Assigned task:
The entries underneath need to be duplicated exactly, with none omitted.

Listed records:
• • • • • • •
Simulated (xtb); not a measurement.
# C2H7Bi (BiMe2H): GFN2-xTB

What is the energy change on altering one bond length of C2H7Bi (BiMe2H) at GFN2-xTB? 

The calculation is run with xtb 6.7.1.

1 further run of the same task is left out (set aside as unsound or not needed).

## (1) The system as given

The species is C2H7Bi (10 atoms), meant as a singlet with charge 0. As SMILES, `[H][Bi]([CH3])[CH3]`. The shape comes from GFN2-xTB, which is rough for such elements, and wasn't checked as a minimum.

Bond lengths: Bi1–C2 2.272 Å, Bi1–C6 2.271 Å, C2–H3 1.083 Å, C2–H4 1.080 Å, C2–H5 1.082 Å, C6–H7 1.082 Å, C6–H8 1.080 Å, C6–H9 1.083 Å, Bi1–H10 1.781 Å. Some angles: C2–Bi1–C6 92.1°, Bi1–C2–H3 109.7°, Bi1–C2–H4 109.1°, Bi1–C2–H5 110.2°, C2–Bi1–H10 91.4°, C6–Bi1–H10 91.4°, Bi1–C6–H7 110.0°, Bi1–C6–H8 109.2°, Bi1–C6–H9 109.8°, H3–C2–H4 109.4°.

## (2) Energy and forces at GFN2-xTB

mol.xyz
• • • • • • •

Written reply:
Simulated (xtb); not a measurement.
# C2H7Bi (BiMe2H): GFN2-xTB

What is the energy change on altering one bond length of C2H7Bi (BiMe2H) at GFN2-xTB? 

The calculation is run with xtb 6.7.1.

1 further run of the same task is left out (set aside as unsound or not needed).

## (1) The system as given

The species is C2H7Bi (10 atoms), meant as a singlet with charge 0. As SMILES, `[H][Bi]([CH3])[CH3]`. The shape comes from GFN2-xTB, which is rough for such elements, and wasn't checked as a minimum.

Bond lengths: Bi1–C2 2.272 Å, Bi1–C6 2.271 Å, C2–H3 1.083 Å, C2–H4 1.080 Å, C2–H5 1.082 Å, C6–H7 1.082 Å, C6–H8 1.080 Å, C6–H9 1.083 Å, Bi1–H10 1.781 Å. Some angles: C2–Bi1–C6 92.1°, Bi1–C2–H3 109.7°, Bi1–C2–H4 109.1°, Bi1–C2–H5 110.2°, C2–Bi1–H10 91.4°, C6–Bi1–H10 91.4°, Bi1–C6–H7 110.0°, Bi1–C6–H8 109.2°, Bi1–C6–H9 109.8°, H3–C2–H4 109.4°.

## (2) Energy and forces at GFN2-xTB

mol.xyz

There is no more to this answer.